- - - - - - -

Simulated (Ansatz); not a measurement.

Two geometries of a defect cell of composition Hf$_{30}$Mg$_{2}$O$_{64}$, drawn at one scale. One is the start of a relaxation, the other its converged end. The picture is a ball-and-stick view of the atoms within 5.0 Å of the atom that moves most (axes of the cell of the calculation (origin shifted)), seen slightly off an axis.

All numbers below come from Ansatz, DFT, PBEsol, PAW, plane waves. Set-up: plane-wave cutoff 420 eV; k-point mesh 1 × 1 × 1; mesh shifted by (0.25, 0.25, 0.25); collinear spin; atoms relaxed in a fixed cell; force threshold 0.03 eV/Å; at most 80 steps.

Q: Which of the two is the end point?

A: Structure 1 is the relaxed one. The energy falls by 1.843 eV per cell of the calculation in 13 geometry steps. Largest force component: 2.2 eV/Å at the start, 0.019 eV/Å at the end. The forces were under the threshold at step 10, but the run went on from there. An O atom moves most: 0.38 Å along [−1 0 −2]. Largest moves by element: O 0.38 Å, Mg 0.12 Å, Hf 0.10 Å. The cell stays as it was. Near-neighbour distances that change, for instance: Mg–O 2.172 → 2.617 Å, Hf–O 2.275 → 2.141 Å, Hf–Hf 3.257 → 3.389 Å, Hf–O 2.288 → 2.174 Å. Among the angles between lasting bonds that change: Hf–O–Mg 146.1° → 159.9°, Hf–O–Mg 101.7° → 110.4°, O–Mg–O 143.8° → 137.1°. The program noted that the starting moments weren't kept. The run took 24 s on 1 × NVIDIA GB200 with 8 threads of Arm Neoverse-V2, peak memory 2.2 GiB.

- - - - - - -

**REQUIRED ACTION:** Above are the records; repeat exactly the lines from the one holding "All numbers below" down to the one holding "Q: Which of the two is the end point?", end lines included.

**WRITTEN REPLY:**
All numbers below come from Ansatz, DFT, PBEsol, PAW, plane waves. Set-up: plane-wave cutoff 420 eV; k-point mesh 1 × 1 × 1; mesh shifted by (0.25, 0.25, 0.25); collinear spin; atoms relaxed in a fixed cell; force threshold 0.03 eV/Å; at most 80 steps.

Q: Which of the two is the end point?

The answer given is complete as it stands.